- _Data shown_:
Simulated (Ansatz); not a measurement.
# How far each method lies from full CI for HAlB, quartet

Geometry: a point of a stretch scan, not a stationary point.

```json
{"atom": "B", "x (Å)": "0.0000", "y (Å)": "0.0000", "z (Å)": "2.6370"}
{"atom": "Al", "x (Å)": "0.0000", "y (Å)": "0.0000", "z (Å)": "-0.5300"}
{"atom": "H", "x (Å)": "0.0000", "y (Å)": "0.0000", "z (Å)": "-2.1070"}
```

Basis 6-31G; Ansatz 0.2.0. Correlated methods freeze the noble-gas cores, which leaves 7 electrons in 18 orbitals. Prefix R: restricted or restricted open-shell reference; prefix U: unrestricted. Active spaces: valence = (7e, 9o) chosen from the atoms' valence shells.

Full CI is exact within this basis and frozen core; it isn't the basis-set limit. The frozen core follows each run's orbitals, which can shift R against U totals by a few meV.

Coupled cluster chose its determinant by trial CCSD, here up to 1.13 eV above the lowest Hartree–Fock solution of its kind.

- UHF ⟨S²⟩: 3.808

- _Work task_:
Everything from the first line of the records through the line holding "Coupled cluster chose" is to be transcribed exactly; leave out all other lines.

- _Exercise result_:
Simulated (Ansatz); not a measurement.
# How far each method lies from full CI for HAlB, quartet

Geometry: a point of a stretch scan, not a stationary point.

```json
{"atom": "B", "x (Å)": "0.0000", "y (Å)": "0.0000", "z (Å)": "2.6370"}
{"atom": "Al", "x (Å)": "0.0000", "y (Å)": "0.0000", "z (Å)": "-0.5300"}
{"atom": "H", "x (Å)": "0.0000", "y (Å)": "0.0000", "z (Å)": "-2.1070"}
```

Basis 6-31G; Ansatz 0.2.0. Correlated methods freeze the noble-gas cores, which leaves 7 electrons in 18 orbitals. Prefix R: restricted or restricted open-shell reference; prefix U: unrestricted. Active spaces: valence = (7e, 9o) chosen from the atoms' valence shells.

Full CI is exact within this basis and frozen core; it isn't the basis-set limit. The frozen core follows each run's orbitals, which can shift R against U totals by a few meV.

Coupled cluster chose its determinant by trial CCSD, here up to 1.13 eV above the lowest Hartree–Fock solution of its kind.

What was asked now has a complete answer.